[Given records]
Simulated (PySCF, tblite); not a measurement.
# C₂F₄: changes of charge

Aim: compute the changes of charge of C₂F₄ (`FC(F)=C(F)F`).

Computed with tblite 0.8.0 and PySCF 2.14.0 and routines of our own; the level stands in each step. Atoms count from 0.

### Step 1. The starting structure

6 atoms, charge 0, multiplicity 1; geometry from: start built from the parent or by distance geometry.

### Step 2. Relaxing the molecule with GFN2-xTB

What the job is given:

[Action item] The complete listing above is to be output again exactly.

[Task solution]
Simulated (PySCF, tblite); not a measurement.
# C₂F₄: changes of charge

Aim: compute the changes of charge of C₂F₄ (`FC(F)=C(F)F`).

Computed with tblite 0.8.0 and PySCF 2.14.0 and routines of our own; the level stands in each step. Atoms count from 0.

### Step 1. The starting structure

6 atoms, charge 0, multiplicity 1; geometry from: start built from the parent or by distance geometry.

### Step 2. Relaxing the molecule with GFN2-xTB

What the job is given:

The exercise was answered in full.